→ **REQUIRED ACTION**: Please give every entry again, exactly as it reads.

→ **EXCERPTED DATA**:
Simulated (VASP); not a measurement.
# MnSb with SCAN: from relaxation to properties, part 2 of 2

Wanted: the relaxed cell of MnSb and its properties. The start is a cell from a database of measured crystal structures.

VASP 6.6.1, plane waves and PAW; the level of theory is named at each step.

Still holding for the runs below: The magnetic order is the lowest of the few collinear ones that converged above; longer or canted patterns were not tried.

→ **EXERCISE SOLUTION**:
Simulated (VASP); not a measurement.
# MnSb with SCAN: from relaxation to properties, part 2 of 2

Wanted: the relaxed cell of MnSb and its properties. The start is a cell from a database of measured crystal structures.

VASP 6.6.1, plane waves and PAW; the level of theory is named at each step.

Still holding for the runs below: The magnetic order is the lowest of the few collinear ones that converged above; longer or canted patterns were not tried.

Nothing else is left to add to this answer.